** WORK ITEM **
The listing below must be copied exactly and in full.

_ _ _ _

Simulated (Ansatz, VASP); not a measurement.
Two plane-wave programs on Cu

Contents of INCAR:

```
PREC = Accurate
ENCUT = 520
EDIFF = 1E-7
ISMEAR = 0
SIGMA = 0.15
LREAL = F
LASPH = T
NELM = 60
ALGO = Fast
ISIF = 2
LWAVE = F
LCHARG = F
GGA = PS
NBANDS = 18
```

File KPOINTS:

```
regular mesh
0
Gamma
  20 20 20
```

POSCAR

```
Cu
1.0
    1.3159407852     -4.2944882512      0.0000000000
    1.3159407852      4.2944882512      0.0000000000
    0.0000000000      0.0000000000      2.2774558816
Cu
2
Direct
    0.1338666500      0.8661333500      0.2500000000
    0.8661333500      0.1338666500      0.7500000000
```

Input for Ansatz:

_ _ _ _

** WORKED SOLUTION **
Simulated (Ansatz, VASP); not a measurement.
Two plane-wave programs on Cu

Contents of INCAR:

```
PREC = Accurate
ENCUT = 520
EDIFF = 1E-7
ISMEAR = 0
SIGMA = 0.15
LREAL = F
LASPH = T
NELM = 60
ALGO = Fast
ISIF = 2
LWAVE = F
LCHARG = F
GGA = PS
NBANDS = 18
```

File KPOINTS:

```
regular mesh
0
Gamma
  20 20 20
```

POSCAR

```
Cu
1.0
    1.3159407852     -4.2944882512      0.0000000000
    1.3159407852      4.2944882512      0.0000000000
    0.0000000000      0.0000000000      2.2774558816
Cu
2
Direct
    0.1338666500      0.8661333500      0.2500000000
    0.8661333500      0.1338666500      0.7500000000
```

Input for Ansatz:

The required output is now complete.